*WORK ORDER*: Reproduce the opening lines of the records exactly, up to and including the line in which "Task: generate the" occurs.

'''

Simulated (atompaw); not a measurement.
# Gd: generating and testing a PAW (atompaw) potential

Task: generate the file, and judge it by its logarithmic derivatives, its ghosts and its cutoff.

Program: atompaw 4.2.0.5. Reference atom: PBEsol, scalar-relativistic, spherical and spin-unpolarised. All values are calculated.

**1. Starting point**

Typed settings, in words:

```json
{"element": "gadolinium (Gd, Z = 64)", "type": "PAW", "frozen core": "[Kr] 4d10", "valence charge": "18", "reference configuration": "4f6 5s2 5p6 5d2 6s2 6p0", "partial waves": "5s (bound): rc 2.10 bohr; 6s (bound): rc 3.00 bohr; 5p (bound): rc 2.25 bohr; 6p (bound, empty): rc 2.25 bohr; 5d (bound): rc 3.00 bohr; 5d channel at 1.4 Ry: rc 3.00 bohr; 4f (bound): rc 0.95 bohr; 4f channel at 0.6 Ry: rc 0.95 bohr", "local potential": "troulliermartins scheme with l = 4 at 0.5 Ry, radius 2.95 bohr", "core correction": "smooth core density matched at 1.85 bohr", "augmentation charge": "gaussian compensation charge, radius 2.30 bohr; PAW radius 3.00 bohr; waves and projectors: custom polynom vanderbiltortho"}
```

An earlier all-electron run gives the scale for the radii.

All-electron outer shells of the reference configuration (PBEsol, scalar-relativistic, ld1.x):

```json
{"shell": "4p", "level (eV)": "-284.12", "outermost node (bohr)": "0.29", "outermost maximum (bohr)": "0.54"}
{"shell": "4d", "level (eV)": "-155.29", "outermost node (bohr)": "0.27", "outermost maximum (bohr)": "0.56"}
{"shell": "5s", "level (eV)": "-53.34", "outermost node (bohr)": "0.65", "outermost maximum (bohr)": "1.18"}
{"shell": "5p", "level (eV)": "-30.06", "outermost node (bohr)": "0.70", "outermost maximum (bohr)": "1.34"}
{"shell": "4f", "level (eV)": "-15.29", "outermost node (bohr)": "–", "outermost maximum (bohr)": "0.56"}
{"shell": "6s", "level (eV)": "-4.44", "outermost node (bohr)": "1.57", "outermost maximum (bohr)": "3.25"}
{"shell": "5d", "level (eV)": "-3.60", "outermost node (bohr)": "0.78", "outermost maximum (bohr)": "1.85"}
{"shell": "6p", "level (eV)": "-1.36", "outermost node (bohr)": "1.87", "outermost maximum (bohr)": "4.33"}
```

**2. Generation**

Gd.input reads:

'''

*RESPONSE BOX*:
Simulated (atompaw); not a measurement.
# Gd: generating and testing a PAW (atompaw) potential

Task: generate the file, and judge it by its logarithmic derivatives, its ghosts and its cutoff.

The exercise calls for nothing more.